In the listing below, write out exactly each line from the first through the one containing "(2) What does the stress say?".

+ + + + + + +

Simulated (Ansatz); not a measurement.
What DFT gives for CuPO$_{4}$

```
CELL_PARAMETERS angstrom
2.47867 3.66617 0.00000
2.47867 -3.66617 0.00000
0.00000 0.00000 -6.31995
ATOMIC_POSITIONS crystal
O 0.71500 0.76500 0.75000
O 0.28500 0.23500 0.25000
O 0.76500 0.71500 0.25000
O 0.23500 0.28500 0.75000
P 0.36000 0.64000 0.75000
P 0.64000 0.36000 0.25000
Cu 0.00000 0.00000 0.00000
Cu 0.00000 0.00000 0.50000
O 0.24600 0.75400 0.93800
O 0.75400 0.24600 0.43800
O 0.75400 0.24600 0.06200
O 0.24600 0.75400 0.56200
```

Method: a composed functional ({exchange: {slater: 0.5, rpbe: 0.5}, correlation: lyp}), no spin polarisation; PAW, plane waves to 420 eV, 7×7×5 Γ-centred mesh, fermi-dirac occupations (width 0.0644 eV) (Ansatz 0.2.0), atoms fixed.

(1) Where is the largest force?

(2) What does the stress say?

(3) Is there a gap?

+ + + + + + +

## Problem solution
Simulated (Ansatz); not a measurement.
What DFT gives for CuPO$_{4}$

```
CELL_PARAMETERS angstrom
2.47867 3.66617 0.00000
2.47867 -3.66617 0.00000
0.00000 0.00000 -6.31995
ATOMIC_POSITIONS crystal
O 0.71500 0.76500 0.75000
O 0.28500 0.23500 0.25000
O 0.76500 0.71500 0.25000
O 0.23500 0.28500 0.75000
P 0.36000 0.64000 0.75000
P 0.64000 0.36000 0.25000
Cu 0.00000 0.00000 0.00000
Cu 0.00000 0.00000 0.50000
O 0.24600 0.75400 0.93800
O 0.75400 0.24600 0.43800
O 0.75400 0.24600 0.06200
O 0.24600 0.75400 0.56200
```

Method: a composed functional ({exchange: {slater: 0.5, rpbe: 0.5}, correlation: lyp}), no spin polarisation; PAW, plane waves to 420 eV, 7×7×5 Γ-centred mesh, fermi-dirac occupations (width 0.0644 eV) (Ansatz 0.2.0), atoms fixed.

(1) Where is the largest force?

(2) What does the stress say?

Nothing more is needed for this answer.